__WORK ORDER__. Using the material below, print the line that contains "The task here", the line that contains "It takes space", and every line in between, exactly and nothing else.

__DATA FOR ANALYSIS__.
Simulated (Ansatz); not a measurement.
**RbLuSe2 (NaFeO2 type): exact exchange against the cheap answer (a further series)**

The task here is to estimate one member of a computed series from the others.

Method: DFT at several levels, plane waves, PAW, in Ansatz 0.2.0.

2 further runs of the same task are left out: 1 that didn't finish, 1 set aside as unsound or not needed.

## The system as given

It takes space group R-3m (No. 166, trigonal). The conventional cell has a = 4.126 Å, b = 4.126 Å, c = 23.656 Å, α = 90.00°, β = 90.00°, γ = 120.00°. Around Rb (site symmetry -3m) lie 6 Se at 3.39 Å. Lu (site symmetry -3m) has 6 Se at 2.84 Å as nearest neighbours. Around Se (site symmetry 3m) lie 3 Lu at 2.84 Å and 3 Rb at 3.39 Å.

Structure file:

__TASK ANSWER__.
The task here is to estimate one member of a computed series from the others.

Method: DFT at several levels, plane waves, PAW, in Ansatz 0.2.0.

2 further runs of the same task are left out: 1 that didn't finish, 1 set aside as unsound or not needed.

## The system as given

It takes space group R-3m (No. 166, trigonal). The conventional cell has a = 4.126 Å, b = 4.126 Å, c = 23.656 Å, α = 90.00°, β = 90.00°, γ = 120.00°. Around Rb (site symmetry -3m) lie 6 Se at 3.39 Å. Lu (site symmetry -3m) has 6 Se at 2.84 Å as nearest neighbours. Around Se (site symmetry 3m) lie 3 Lu at 2.84 Å and 3 Rb at 3.39 Å.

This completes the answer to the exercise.